## WORK INSTRUCTION
In the listing below, find the line with "- Valence electrons: 214" and the line with "8 | 14.94 |". Repeat those two lines and all lines between them exactly.

## LISTED ENTRIES
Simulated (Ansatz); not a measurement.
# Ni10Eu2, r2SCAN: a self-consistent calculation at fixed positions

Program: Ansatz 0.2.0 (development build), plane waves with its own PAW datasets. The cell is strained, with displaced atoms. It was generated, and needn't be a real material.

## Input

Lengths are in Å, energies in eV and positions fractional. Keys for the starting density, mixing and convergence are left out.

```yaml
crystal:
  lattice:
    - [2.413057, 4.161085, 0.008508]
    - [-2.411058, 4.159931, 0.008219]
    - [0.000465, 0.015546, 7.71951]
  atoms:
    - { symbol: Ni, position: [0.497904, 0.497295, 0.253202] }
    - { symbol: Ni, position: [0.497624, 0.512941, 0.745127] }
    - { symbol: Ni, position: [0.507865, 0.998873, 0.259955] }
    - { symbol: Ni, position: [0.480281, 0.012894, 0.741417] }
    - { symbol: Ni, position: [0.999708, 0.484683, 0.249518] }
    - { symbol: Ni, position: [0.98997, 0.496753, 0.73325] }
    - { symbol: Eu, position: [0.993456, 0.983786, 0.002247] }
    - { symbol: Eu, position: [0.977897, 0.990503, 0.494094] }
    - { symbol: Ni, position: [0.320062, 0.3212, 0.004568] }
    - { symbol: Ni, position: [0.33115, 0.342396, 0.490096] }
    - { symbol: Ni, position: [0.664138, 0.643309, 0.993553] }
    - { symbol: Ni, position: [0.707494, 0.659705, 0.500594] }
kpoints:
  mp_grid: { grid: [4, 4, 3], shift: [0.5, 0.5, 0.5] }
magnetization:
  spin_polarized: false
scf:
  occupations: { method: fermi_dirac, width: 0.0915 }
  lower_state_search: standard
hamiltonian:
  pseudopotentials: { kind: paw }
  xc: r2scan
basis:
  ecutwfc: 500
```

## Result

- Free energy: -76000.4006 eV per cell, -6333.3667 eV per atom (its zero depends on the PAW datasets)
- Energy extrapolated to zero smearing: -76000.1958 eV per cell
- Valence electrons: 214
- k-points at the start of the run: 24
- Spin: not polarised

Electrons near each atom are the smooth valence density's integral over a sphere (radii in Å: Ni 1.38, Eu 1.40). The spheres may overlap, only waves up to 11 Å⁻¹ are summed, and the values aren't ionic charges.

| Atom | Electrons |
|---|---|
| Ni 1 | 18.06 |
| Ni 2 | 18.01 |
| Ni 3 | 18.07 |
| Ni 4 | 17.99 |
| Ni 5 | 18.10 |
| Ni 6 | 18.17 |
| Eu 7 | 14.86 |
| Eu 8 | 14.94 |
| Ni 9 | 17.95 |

## EXERCISE OUTPUT
- Valence electrons: 214
- k-points at the start of the run: 24
- Spin: not polarised

Electrons near each atom are the smooth valence density's integral over a sphere (radii in Å: Ni 1.38, Eu 1.40). The spheres may overlap, only waves up to 11 Å⁻¹ are summed, and the values aren't ionic charges.

| Atom | Electrons |
|---|---|
| Ni 1 | 18.06 |
| Ni 2 | 18.01 |
| Ni 3 | 18.07 |
| Ni 4 | 17.99 |
| Ni 5 | 18.10 |
| Ni 6 | 18.17 |
| Eu 7 | 14.86 |
| Eu 8 | 14.94 |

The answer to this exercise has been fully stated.